Brief
Output exactly the lines that run from the top of the entries to the line holding "### 1 The structure to begin with", including both of those lines.

━━━━
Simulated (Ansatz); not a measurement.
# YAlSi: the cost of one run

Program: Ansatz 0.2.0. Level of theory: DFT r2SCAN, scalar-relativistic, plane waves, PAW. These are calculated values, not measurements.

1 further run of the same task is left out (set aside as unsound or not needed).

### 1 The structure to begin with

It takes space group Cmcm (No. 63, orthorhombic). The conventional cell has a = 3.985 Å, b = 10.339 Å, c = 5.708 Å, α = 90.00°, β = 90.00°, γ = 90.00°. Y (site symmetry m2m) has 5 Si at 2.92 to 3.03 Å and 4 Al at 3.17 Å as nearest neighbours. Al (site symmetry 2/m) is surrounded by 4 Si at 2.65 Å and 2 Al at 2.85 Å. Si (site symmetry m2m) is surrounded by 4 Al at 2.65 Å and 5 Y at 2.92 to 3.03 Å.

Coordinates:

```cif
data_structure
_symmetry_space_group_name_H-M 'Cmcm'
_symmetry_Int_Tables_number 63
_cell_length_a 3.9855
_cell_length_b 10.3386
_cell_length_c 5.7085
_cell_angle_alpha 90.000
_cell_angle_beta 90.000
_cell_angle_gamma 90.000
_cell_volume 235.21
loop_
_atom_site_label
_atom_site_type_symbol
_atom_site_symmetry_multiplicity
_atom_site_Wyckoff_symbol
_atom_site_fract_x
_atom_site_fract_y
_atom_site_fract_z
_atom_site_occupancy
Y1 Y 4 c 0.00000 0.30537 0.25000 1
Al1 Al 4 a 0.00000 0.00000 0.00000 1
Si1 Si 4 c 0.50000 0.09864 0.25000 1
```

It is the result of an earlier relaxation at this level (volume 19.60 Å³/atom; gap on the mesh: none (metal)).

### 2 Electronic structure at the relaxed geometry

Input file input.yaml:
━━━━

Exercise solution
Simulated (Ansatz); not a measurement.
# YAlSi: the cost of one run

Program: Ansatz 0.2.0. Level of theory: DFT r2SCAN, scalar-relativistic, plane waves, PAW. These are calculated values, not measurements.

1 further run of the same task is left out (set aside as unsound or not needed).

### 1 The structure to begin with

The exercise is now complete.